» Work instruction:
Please reproduce the listing in full, exactly as given.

» Data section:
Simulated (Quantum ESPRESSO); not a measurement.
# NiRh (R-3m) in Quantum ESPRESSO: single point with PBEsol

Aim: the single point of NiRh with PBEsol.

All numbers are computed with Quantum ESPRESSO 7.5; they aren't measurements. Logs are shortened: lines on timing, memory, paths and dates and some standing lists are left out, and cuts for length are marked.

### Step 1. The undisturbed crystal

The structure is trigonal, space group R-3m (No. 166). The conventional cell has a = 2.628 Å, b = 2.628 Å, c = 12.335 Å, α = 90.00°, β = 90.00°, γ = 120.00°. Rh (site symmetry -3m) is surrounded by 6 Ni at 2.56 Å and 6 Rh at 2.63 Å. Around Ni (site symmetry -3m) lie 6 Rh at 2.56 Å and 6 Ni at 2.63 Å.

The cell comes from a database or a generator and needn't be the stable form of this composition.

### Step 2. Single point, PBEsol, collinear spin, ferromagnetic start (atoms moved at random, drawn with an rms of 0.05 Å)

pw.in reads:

» Task solution:
Simulated (Quantum ESPRESSO); not a measurement.
# NiRh (R-3m) in Quantum ESPRESSO: single point with PBEsol

Aim: the single point of NiRh with PBEsol.

All numbers are computed with Quantum ESPRESSO 7.5; they aren't measurements. Logs are shortened: lines on timing, memory, paths and dates and some standing lists are left out, and cuts for length are marked.

### Step 1. The undisturbed crystal

The structure is trigonal, space group R-3m (No. 166). The conventional cell has a = 2.628 Å, b = 2.628 Å, c = 12.335 Å, α = 90.00°, β = 90.00°, γ = 120.00°. Rh (site symmetry -3m) is surrounded by 6 Ni at 2.56 Å and 6 Rh at 2.63 Å. Around Ni (site symmetry -3m) lie 6 Rh at 2.56 Å and 6 Ni at 2.63 Å.

The cell comes from a database or a generator and needn't be the stable form of this composition.

### Step 2. Single point, PBEsol, collinear spin, ferromagnetic start (atoms moved at random, drawn with an rms of 0.05 Å)

pw.in reads:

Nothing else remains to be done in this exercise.